+ + + + +

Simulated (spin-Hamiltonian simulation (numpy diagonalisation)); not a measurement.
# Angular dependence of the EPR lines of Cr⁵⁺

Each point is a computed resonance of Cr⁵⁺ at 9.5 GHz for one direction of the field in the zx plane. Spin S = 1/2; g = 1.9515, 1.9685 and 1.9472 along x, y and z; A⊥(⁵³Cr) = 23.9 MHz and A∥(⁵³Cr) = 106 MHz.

+ + + + +

The answer consists of the whole listing, restated exactly.

Simulated (spin-Hamiltonian simulation (numpy diagonalisation)); not a measurement.
# Angular dependence of the EPR lines of Cr⁵⁺

Each point is a computed resonance of Cr⁵⁺ at 9.5 GHz for one direction of the field in the zx plane. Spin S = 1/2; g = 1.9515, 1.9685 and 1.9472 along x, y and z; A⊥(⁵³Cr) = 23.9 MHz and A∥(⁵³Cr) = 106 MHz.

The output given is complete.